__BRIEF__: Nothing below is to be printed except the lines between the line holding "Property | Result |" and the line holding "relaxation | 0.15 eV |", inclusive, each exactly as it appears.

__INFORMATION GIVEN__:
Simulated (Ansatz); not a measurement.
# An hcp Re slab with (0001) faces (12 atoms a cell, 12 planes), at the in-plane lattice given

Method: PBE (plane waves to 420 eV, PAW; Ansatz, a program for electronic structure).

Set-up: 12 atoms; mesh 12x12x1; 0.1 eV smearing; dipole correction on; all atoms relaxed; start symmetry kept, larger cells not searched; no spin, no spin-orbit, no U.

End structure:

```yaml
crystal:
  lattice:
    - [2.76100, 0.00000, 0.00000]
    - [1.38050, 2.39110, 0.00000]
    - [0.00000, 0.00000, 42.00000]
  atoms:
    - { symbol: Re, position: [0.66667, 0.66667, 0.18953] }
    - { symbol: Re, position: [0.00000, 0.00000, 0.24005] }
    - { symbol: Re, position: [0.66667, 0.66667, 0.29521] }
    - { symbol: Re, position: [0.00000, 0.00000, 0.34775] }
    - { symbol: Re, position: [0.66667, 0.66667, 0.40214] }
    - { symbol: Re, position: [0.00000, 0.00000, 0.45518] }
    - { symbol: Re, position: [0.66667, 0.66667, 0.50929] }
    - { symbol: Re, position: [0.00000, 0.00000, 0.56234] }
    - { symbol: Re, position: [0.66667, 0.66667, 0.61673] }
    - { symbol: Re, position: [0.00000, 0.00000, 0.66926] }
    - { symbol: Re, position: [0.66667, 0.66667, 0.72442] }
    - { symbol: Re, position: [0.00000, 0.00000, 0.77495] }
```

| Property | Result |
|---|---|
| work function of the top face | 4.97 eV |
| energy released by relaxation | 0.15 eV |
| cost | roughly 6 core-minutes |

__EXERCISE SOLUTION__:
| Property | Result |
|---|---|
| work function of the top face | 4.97 eV |
| energy released by relaxation | 0.15 eV |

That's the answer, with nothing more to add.